○ ○ ○ ○
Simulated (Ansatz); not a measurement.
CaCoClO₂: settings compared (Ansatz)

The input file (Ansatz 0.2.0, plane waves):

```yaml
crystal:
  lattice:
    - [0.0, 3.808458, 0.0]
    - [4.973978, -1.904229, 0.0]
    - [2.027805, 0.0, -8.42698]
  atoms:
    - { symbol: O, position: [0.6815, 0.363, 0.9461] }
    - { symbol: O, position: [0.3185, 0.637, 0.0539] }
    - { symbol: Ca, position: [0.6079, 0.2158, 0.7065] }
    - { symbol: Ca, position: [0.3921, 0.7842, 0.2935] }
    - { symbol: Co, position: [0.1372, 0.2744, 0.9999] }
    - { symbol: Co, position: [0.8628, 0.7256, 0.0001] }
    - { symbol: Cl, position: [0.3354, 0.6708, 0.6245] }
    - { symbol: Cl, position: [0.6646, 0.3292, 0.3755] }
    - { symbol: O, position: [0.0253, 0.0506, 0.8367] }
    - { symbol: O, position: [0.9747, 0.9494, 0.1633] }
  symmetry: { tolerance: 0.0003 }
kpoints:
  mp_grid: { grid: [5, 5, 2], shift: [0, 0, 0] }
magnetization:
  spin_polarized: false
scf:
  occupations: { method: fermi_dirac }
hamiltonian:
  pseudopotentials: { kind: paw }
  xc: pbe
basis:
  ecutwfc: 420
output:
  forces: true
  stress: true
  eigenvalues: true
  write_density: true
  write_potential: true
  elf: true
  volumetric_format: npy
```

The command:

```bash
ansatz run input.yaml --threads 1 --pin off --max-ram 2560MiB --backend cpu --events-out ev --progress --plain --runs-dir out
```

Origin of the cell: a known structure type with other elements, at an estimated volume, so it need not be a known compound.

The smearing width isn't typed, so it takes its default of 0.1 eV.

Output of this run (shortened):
○ ○ ○ ○

Restate word for word only the lines above from the line containing "Origin of the" to the line containing "The smearing width", both of them included.

**WRITTEN RESPONSE:**
Origin of the cell: a known structure type with other elements, at an estimated volume, so it need not be a known compound.

The smearing width isn't typed, so it takes its default of 0.1 eV.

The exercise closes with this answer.